---------- Dataset excerpts ----------

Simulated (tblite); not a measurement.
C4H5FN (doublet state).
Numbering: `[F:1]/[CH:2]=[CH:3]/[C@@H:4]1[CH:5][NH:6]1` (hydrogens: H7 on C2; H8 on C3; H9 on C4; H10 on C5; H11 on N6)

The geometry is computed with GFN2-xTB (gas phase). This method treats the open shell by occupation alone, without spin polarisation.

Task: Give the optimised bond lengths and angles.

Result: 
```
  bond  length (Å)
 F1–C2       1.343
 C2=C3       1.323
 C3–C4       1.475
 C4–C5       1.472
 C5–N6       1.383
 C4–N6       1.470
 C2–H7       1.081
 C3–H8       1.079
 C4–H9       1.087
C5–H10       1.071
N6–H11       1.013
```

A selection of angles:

----------

**Brief**
The entries above are to be retyped exactly.

**Answer section**
Simulated (tblite); not a measurement.
C4H5FN (doublet state).
Numbering: `[F:1]/[CH:2]=[CH:3]/[C@@H:4]1[CH:5][NH:6]1` (hydrogens: H7 on C2; H8 on C3; H9 on C4; H10 on C5; H11 on N6)

The geometry is computed with GFN2-xTB (gas phase). This method treats the open shell by occupation alone, without spin polarisation.

Task: Give the optimised bond lengths and angles.

Result: 
```
  bond  length (Å)
 F1–C2       1.343
 C2=C3       1.323
 C3–C4       1.475
 C4–C5       1.472
 C5–N6       1.383
 C4–N6       1.470
 C2–H7       1.081
 C3–H8       1.079
 C4–H9       1.087
C5–H10       1.071
N6–H11       1.013
```

A selection of angles:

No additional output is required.